────────

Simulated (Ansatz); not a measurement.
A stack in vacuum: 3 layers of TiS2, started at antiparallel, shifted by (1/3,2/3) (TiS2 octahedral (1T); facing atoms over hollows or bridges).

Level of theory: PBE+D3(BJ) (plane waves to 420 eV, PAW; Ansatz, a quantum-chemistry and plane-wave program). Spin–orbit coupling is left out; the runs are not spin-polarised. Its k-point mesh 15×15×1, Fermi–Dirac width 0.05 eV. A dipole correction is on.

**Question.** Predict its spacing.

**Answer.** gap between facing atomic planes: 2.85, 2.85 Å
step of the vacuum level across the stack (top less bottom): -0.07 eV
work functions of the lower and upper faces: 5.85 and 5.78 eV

────────

Work instruction. The response should contain each record above, retyped exactly.

Exercise output.
Simulated (Ansatz); not a measurement.
A stack in vacuum: 3 layers of TiS2, started at antiparallel, shifted by (1/3,2/3) (TiS2 octahedral (1T); facing atoms over hollows or bridges).

Level of theory: PBE+D3(BJ) (plane waves to 420 eV, PAW; Ansatz, a quantum-chemistry and plane-wave program). Spin–orbit coupling is left out; the runs are not spin-polarised. Its k-point mesh 15×15×1, Fermi–Dirac width 0.05 eV. A dipole correction is on.

**Question.** Predict its spacing.

**Answer.** gap between facing atomic planes: 2.85, 2.85 Å
step of the vacuum level across the stack (top less bottom): -0.07 eV
work functions of the lower and upper faces: 5.85 and 5.78 eV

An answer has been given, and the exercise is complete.